Activity:
The complete listing, repeated precisely, must form the answer.

Record excerpts:
<<<<

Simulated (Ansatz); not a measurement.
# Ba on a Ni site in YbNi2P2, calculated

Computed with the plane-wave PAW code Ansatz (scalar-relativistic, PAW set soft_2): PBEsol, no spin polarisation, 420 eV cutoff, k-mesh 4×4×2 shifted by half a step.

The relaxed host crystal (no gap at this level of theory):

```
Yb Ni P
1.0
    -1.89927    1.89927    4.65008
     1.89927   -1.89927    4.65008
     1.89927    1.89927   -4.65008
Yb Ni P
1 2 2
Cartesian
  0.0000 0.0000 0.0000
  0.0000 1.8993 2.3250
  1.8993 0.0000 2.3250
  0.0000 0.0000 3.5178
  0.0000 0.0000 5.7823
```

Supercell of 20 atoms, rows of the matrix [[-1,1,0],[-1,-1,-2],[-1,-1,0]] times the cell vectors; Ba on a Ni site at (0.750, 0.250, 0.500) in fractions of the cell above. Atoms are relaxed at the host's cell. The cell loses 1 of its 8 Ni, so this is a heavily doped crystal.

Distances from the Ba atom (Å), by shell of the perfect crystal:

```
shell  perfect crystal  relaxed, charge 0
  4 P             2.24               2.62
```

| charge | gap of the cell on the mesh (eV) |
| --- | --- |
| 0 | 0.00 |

>>>>

Task response:
Simulated (Ansatz); not a measurement.
# Ba on a Ni site in YbNi2P2, calculated

Computed with the plane-wave PAW code Ansatz (scalar-relativistic, PAW set soft_2): PBEsol, no spin polarisation, 420 eV cutoff, k-mesh 4×4×2 shifted by half a step.

The relaxed host crystal (no gap at this level of theory):

```
Yb Ni P
1.0
    -1.89927    1.89927    4.65008
     1.89927   -1.89927    4.65008
     1.89927    1.89927   -4.65008
Yb Ni P
1 2 2
Cartesian
  0.0000 0.0000 0.0000
  0.0000 1.8993 2.3250
  1.8993 0.0000 2.3250
  0.0000 0.0000 3.5178
  0.0000 0.0000 5.7823
```

Supercell of 20 atoms, rows of the matrix [[-1,1,0],[-1,-1,-2],[-1,-1,0]] times the cell vectors; Ba on a Ni site at (0.750, 0.250, 0.500) in fractions of the cell above. Atoms are relaxed at the host's cell. The cell loses 1 of its 8 Ni, so this is a heavily doped crystal.

Distances from the Ba atom (Å), by shell of the perfect crystal:

```
shell  perfect crystal  relaxed, charge 0
  4 P             2.24               2.62
```

| charge | gap of the cell on the mesh (eV) |
| --- | --- |
| 0 | 0.00 |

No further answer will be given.